Brief: Output the entries that follow, word for word.

Input data:
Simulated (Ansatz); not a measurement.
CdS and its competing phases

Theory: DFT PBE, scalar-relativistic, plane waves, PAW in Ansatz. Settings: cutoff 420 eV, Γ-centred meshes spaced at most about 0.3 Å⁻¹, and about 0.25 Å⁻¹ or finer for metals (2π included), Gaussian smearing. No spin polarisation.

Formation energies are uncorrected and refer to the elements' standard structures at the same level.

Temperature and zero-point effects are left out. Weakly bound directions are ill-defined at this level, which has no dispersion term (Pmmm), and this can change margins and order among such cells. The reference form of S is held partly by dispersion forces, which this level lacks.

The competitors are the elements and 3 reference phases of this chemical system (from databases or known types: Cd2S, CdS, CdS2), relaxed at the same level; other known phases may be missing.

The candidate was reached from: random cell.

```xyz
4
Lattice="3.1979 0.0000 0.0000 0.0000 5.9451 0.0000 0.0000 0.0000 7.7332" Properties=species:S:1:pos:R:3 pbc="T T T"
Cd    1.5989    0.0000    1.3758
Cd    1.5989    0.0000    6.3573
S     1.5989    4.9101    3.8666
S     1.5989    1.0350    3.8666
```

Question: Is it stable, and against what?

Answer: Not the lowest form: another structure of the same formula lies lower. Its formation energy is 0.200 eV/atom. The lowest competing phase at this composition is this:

Worked solution:
Simulated (Ansatz); not a measurement.
CdS and its competing phases

Theory: DFT PBE, scalar-relativistic, plane waves, PAW in Ansatz. Settings: cutoff 420 eV, Γ-centred meshes spaced at most about 0.3 Å⁻¹, and about 0.25 Å⁻¹ or finer for metals (2π included), Gaussian smearing. No spin polarisation.

Formation energies are uncorrected and refer to the elements' standard structures at the same level.

Temperature and zero-point effects are left out. Weakly bound directions are ill-defined at this level, which has no dispersion term (Pmmm), and this can change margins and order among such cells. The reference form of S is held partly by dispersion forces, which this level lacks.

The competitors are the elements and 3 reference phases of this chemical system (from databases or known types: Cd2S, CdS, CdS2), relaxed at the same level; other known phases may be missing.

The candidate was reached from: random cell.

```xyz
4
Lattice="3.1979 0.0000 0.0000 0.0000 5.9451 0.0000 0.0000 0.0000 7.7332" Properties=species:S:1:pos:R:3 pbc="T T T"
Cd    1.5989    0.0000    1.3758
Cd    1.5989    0.0000    6.3573
S     1.5989    4.9101    3.8666
S     1.5989    1.0350    3.8666
```

Question: Is it stable, and against what?

Answer: Not the lowest form: another structure of the same formula lies lower. Its formation energy is 0.200 eV/atom. The lowest competing phase at this composition is this:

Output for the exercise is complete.